Repeat the listing in full, preserving every character.

========================================
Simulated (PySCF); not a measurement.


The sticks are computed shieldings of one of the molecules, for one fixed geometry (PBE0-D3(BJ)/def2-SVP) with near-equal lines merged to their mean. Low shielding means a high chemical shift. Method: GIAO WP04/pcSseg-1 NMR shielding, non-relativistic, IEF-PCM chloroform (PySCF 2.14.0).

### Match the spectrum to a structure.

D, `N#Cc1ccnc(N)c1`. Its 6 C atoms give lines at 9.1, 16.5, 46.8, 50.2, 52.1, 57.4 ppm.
========================================

EXPECTED ANSWER:
Simulated (PySCF); not a measurement.


The sticks are computed shieldings of one of the molecules, for one fixed geometry (PBE0-D3(BJ)/def2-SVP) with near-equal lines merged to their mean. Low shielding means a high chemical shift. Method: GIAO WP04/pcSseg-1 NMR shielding, non-relativistic, IEF-PCM chloroform (PySCF 2.14.0).

### Match the spectrum to a structure.

D, `N#Cc1ccnc(N)c1`. Its 6 C atoms give lines at 9.1, 16.5, 46.8, 50.2, 52.1, 57.4 ppm.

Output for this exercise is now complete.